## Exercise
Once you find the line with "### Step 1. The atom and the settings" in the data that follows, repeat it and every line after it exactly, through the line with "The nodes and".

----------

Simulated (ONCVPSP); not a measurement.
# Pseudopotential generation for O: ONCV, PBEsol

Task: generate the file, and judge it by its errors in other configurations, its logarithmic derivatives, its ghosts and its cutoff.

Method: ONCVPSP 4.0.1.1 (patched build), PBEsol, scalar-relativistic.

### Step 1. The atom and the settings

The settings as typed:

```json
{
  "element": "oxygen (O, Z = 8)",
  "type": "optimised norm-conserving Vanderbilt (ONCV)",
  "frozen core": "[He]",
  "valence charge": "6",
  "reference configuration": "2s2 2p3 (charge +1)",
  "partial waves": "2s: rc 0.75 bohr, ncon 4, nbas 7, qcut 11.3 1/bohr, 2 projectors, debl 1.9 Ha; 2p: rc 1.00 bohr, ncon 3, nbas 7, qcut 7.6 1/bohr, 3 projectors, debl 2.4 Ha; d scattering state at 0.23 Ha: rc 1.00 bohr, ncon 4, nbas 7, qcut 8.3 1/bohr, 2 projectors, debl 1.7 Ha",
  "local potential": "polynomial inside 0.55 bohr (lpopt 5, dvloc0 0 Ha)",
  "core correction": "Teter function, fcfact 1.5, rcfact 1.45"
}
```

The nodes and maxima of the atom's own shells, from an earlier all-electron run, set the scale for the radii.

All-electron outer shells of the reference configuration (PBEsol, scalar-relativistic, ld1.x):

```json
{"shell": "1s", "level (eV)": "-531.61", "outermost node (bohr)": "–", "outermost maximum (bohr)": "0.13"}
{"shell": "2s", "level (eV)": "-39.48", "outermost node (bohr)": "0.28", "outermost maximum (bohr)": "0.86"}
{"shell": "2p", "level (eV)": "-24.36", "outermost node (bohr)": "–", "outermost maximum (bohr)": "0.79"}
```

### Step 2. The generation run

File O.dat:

----------

## Result
### Step 1. The atom and the settings

The settings as typed:

```json
{
  "element": "oxygen (O, Z = 8)",
  "type": "optimised norm-conserving Vanderbilt (ONCV)",
  "frozen core": "[He]",
  "valence charge": "6",
  "reference configuration": "2s2 2p3 (charge +1)",
  "partial waves": "2s: rc 0.75 bohr, ncon 4, nbas 7, qcut 11.3 1/bohr, 2 projectors, debl 1.9 Ha; 2p: rc 1.00 bohr, ncon 3, nbas 7, qcut 7.6 1/bohr, 3 projectors, debl 2.4 Ha; d scattering state at 0.23 Ha: rc 1.00 bohr, ncon 4, nbas 7, qcut 8.3 1/bohr, 2 projectors, debl 1.7 Ha",
  "local potential": "polynomial inside 0.55 bohr (lpopt 5, dvloc0 0 Ha)",
  "core correction": "Teter function, fcfact 1.5, rcfact 1.45"
}
```

The nodes and maxima of the atom's own shells, from an earlier all-electron run, set the scale for the radii.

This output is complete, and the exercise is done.